_Action item_.
Would you return, word for word, the lines of the data below from the line with "Alike in both" through the line with "-0.2 | -0.02 |", and no others?

(Recorded data begins)
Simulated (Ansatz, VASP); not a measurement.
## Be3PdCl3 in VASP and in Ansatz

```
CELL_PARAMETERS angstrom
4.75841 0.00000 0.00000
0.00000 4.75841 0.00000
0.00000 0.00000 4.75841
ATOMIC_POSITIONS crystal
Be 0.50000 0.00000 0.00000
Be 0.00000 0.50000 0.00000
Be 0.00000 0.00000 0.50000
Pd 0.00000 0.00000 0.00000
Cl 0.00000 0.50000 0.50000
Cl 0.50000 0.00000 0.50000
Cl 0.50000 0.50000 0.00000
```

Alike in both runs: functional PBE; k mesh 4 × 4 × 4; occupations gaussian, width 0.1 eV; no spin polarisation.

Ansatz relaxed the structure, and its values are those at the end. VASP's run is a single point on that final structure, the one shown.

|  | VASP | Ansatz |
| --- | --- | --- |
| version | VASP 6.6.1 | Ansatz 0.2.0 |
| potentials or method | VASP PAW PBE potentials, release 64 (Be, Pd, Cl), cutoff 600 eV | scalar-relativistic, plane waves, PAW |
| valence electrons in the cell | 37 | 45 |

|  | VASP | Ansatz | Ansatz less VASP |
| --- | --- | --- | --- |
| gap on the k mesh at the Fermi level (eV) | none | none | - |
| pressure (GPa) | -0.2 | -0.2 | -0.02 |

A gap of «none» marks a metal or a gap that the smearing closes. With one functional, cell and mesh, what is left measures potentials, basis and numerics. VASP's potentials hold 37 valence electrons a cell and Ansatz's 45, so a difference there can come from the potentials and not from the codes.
(Recorded data ends)

_Written solution_.
Alike in both runs: functional PBE; k mesh 4 × 4 × 4; occupations gaussian, width 0.1 eV; no spin polarisation.

Ansatz relaxed the structure, and its values are those at the end. VASP's run is a single point on that final structure, the one shown.

|  | VASP | Ansatz |
| --- | --- | --- |
| version | VASP 6.6.1 | Ansatz 0.2.0 |
| potentials or method | VASP PAW PBE potentials, release 64 (Be, Pd, Cl), cutoff 600 eV | scalar-relativistic, plane waves, PAW |
| valence electrons in the cell | 37 | 45 |

|  | VASP | Ansatz | Ansatz less VASP |
| --- | --- | --- | --- |
| gap on the k mesh at the Fermi level (eV) | none | none | - |
| pressure (GPa) | -0.2 | -0.2 | -0.02 |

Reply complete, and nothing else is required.